Could you return every record below without changing a word?

╭─ Extracted data
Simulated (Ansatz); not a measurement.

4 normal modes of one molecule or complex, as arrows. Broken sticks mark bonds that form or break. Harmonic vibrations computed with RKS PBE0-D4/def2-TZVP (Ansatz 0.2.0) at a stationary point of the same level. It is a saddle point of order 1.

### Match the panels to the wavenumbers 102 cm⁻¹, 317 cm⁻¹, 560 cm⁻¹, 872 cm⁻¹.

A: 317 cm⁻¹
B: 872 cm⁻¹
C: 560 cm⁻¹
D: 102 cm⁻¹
╰─

▸ Solution
Simulated (Ansatz); not a measurement.

4 normal modes of one molecule or complex, as arrows. Broken sticks mark bonds that form or break. Harmonic vibrations computed with RKS PBE0-D4/def2-TZVP (Ansatz 0.2.0) at a stationary point of the same level. It is a saddle point of order 1.

### Match the panels to the wavenumbers 102 cm⁻¹, 317 cm⁻¹, 560 cm⁻¹, 872 cm⁻¹.

A: 317 cm⁻¹
B: 872 cm⁻¹
C: 560 cm⁻¹
D: 102 cm⁻¹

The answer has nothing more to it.